EXTRACTED MATERIAL>
§ §

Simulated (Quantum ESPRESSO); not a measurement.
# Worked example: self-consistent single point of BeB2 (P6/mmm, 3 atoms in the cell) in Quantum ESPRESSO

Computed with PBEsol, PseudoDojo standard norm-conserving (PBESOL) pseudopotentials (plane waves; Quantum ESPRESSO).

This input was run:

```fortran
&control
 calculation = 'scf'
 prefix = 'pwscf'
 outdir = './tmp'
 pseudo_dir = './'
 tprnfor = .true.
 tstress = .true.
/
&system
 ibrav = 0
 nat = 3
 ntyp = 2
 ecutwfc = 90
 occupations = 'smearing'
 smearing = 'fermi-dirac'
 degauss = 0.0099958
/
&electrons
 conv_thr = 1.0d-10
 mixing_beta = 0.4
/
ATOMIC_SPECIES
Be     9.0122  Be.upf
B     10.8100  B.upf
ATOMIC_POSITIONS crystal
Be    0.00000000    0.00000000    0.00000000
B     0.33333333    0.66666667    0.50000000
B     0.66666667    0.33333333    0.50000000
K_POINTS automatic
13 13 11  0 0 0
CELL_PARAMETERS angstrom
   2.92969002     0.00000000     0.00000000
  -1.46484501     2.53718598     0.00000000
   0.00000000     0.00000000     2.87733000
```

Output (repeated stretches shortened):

§ §

REQUIRED ACTION>
Retype every line of the data above exactly.

YOUR RESPONSE>
Simulated (Quantum ESPRESSO); not a measurement.
# Worked example: self-consistent single point of BeB2 (P6/mmm, 3 atoms in the cell) in Quantum ESPRESSO

Computed with PBEsol, PseudoDojo standard norm-conserving (PBESOL) pseudopotentials (plane waves; Quantum ESPRESSO).

This input was run:

```fortran
&control
 calculation = 'scf'
 prefix = 'pwscf'
 outdir = './tmp'
 pseudo_dir = './'
 tprnfor = .true.
 tstress = .true.
/
&system
 ibrav = 0
 nat = 3
 ntyp = 2
 ecutwfc = 90
 occupations = 'smearing'
 smearing = 'fermi-dirac'
 degauss = 0.0099958
/
&electrons
 conv_thr = 1.0d-10
 mixing_beta = 0.4
/
ATOMIC_SPECIES
Be     9.0122  Be.upf
B     10.8100  B.upf
ATOMIC_POSITIONS crystal
Be    0.00000000    0.00000000    0.00000000
B     0.33333333    0.66666667    0.50000000
B     0.66666667    0.33333333    0.50000000
K_POINTS automatic
13 13 11  0 0 0
CELL_PARAMETERS angstrom
   2.92969002     0.00000000     0.00000000
  -1.46484501     2.53718598     0.00000000
   0.00000000     0.00000000     2.87733000
```

Output (repeated stretches shortened):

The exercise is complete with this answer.